##### Exercise data

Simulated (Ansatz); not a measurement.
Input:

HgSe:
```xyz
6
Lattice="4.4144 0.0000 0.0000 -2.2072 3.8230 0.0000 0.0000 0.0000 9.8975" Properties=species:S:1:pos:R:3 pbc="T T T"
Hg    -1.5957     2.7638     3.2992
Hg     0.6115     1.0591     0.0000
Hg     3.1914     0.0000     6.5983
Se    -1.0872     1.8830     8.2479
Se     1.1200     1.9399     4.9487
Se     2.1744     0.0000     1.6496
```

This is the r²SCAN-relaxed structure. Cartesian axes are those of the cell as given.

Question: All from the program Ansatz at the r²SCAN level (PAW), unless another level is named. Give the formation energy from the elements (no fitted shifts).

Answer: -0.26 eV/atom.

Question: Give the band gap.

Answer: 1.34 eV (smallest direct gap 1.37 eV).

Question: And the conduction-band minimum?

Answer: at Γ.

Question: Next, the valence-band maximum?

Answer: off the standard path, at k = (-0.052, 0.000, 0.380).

##########

* Task item
Restate the data above word for word.

* Task result
Simulated (Ansatz); not a measurement.
Input:

HgSe:
```xyz
6
Lattice="4.4144 0.0000 0.0000 -2.2072 3.8230 0.0000 0.0000 0.0000 9.8975" Properties=species:S:1:pos:R:3 pbc="T T T"
Hg    -1.5957     2.7638     3.2992
Hg     0.6115     1.0591     0.0000
Hg     3.1914     0.0000     6.5983
Se    -1.0872     1.8830     8.2479
Se     1.1200     1.9399     4.9487
Se     2.1744     0.0000     1.6496
```

This is the r²SCAN-relaxed structure. Cartesian axes are those of the cell as given.

Question: All from the program Ansatz at the r²SCAN level (PAW), unless another level is named. Give the formation energy from the elements (no fitted shifts).

Answer: -0.26 eV/atom.

Question: Give the band gap.

Answer: 1.34 eV (smallest direct gap 1.37 eV).

Question: And the conduction-band minimum?

Answer: at Γ.

Question: Next, the valence-band maximum?

Answer: off the standard path, at k = (-0.052, 0.000, 0.380).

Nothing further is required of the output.